◆ **Work task**:
A line containing "## X-ray reflectivity of Al₂O₃ / Nb / Si" appears in the material below. Return exactly every line from the first through that one, and only those.

##############################

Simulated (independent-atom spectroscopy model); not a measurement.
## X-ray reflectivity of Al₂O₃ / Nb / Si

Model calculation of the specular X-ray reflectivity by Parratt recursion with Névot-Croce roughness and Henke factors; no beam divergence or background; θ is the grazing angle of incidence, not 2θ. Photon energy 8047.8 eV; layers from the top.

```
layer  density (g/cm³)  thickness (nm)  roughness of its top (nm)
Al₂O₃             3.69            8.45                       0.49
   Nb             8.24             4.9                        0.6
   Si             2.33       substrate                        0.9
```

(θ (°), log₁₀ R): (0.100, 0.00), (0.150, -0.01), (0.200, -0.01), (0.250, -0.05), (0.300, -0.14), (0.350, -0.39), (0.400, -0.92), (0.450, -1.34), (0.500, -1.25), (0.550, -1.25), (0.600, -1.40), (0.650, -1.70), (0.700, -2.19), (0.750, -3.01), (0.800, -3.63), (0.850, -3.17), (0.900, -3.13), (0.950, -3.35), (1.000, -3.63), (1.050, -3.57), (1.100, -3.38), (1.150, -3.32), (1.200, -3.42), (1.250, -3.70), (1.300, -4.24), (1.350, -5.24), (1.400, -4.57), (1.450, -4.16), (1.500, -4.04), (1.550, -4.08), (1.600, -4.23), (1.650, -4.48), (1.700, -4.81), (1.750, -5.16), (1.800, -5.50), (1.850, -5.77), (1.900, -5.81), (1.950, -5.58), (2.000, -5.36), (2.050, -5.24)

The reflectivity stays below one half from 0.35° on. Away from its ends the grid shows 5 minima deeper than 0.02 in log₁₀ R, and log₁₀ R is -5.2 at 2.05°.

##############################

◆ **Expected answer**:
Simulated (independent-atom spectroscopy model); not a measurement.
## X-ray reflectivity of Al₂O₃ / Nb / Si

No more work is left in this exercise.